• _Exercise_
Please write out the data exactly, line by line.

──────── Record excerpts ────────

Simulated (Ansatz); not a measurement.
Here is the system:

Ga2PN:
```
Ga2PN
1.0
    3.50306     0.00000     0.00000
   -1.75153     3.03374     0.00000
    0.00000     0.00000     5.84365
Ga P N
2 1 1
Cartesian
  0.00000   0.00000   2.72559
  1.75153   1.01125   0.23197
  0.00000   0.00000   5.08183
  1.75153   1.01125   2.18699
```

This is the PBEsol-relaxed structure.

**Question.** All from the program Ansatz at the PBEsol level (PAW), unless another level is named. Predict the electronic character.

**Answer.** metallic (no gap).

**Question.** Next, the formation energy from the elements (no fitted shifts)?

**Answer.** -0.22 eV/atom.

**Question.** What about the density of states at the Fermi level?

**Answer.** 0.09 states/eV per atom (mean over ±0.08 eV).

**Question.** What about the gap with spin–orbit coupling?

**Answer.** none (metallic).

────────

• _Exercise solution_
Simulated (Ansatz); not a measurement.
Here is the system:

Ga2PN:
```
Ga2PN
1.0
    3.50306     0.00000     0.00000
   -1.75153     3.03374     0.00000
    0.00000     0.00000     5.84365
Ga P N
2 1 1
Cartesian
  0.00000   0.00000   2.72559
  1.75153   1.01125   0.23197
  0.00000   0.00000   5.08183
  1.75153   1.01125   2.18699
```

This is the PBEsol-relaxed structure.

**Question.** All from the program Ansatz at the PBEsol level (PAW), unless another level is named. Predict the electronic character.

**Answer.** metallic (no gap).

**Question.** Next, the formation energy from the elements (no fitted shifts)?

**Answer.** -0.22 eV/atom.

**Question.** What about the density of states at the Fermi level?

**Answer.** 0.09 states/eV per atom (mean over ±0.08 eV).

**Question.** What about the gap with spin–orbit coupling?

**Answer.** none (metallic).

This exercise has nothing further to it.